__Work request__
Without changing anything, reproduce every record below.

__Given information__
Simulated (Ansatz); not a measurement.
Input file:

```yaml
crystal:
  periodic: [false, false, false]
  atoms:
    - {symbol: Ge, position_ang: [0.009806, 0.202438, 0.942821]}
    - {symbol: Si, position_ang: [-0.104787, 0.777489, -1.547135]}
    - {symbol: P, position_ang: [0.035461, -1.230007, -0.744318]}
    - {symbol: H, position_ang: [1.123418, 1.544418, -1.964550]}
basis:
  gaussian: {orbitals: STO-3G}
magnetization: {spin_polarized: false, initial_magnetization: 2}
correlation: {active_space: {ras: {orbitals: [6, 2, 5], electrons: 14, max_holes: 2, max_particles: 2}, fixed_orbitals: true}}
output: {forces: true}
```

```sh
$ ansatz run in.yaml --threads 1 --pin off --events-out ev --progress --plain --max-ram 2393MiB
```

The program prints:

__Task result__
Simulated (Ansatz); not a measurement.
Input file:

```yaml
crystal:
  periodic: [false, false, false]
  atoms:
    - {symbol: Ge, position_ang: [0.009806, 0.202438, 0.942821]}
    - {symbol: Si, position_ang: [-0.104787, 0.777489, -1.547135]}
    - {symbol: P, position_ang: [0.035461, -1.230007, -0.744318]}
    - {symbol: H, position_ang: [1.123418, 1.544418, -1.964550]}
basis:
  gaussian: {orbitals: STO-3G}
magnetization: {spin_polarized: false, initial_magnetization: 2}
correlation: {active_space: {ras: {orbitals: [6, 2, 5], electrons: 14, max_holes: 2, max_particles: 2}, fixed_orbitals: true}}
output: {forces: true}
```

```sh
$ ansatz run in.yaml --threads 1 --pin off --events-out ev --progress --plain --max-ram 2393MiB
```

The program prints:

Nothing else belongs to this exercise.